▸ BRIEF: All the entries below should be reproduced exactly.

▸ RECORD EXTRACTS:
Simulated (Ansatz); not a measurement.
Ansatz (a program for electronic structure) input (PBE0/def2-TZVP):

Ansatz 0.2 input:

▸ RESPONSE BOX:
Simulated (Ansatz); not a measurement.
Ansatz (a program for electronic structure) input (PBE0/def2-TZVP):

Ansatz 0.2 input:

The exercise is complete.